########

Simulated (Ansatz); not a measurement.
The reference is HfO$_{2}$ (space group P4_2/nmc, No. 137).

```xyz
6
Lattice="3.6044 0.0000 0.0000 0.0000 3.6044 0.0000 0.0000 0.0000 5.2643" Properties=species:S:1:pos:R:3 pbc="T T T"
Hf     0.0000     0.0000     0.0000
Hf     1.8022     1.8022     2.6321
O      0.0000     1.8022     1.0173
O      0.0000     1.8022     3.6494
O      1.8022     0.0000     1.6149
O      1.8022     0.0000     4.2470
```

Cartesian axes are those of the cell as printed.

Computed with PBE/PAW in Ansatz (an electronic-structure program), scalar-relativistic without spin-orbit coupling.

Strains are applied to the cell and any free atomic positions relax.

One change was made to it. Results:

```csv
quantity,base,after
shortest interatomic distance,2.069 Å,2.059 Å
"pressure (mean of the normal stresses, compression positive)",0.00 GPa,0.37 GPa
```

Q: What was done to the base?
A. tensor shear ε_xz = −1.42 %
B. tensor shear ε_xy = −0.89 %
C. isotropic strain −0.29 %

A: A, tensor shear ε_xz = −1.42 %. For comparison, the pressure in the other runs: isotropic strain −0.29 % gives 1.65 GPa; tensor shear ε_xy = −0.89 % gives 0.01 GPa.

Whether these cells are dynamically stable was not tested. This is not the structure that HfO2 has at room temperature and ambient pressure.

########

Activity → When the line containing "A: A, tensor" is reached, include it and stop. Until then, output each line of the entries exactly as given, starting from the first.

Worked solution →
Simulated (Ansatz); not a measurement.
The reference is HfO$_{2}$ (space group P4_2/nmc, No. 137).

```xyz
6
Lattice="3.6044 0.0000 0.0000 0.0000 3.6044 0.0000 0.0000 0.0000 5.2643" Properties=species:S:1:pos:R:3 pbc="T T T"
Hf     0.0000     0.0000     0.0000
Hf     1.8022     1.8022     2.6321
O      0.0000     1.8022     1.0173
O      0.0000     1.8022     3.6494
O      1.8022     0.0000     1.6149
O      1.8022     0.0000     4.2470
```

Cartesian axes are those of the cell as printed.

Computed with PBE/PAW in Ansatz (an electronic-structure program), scalar-relativistic without spin-orbit coupling.

Strains are applied to the cell and any free atomic positions relax.

One change was made to it. Results:

```csv
quantity,base,after
shortest interatomic distance,2.069 Å,2.059 Å
"pressure (mean of the normal stresses, compression positive)",0.00 GPa,0.37 GPa
```

Q: What was done to the base?
A. tensor shear ε_xz = −1.42 %
B. tensor shear ε_xy = −0.89 %
C. isotropic strain −0.29 %

A: A, tensor shear ε_xz = −1.42 %. For comparison, the pressure in the other runs: isotropic strain −0.29 % gives 1.65 GPa; tensor shear ε_xy = −0.89 % gives 0.01 GPa.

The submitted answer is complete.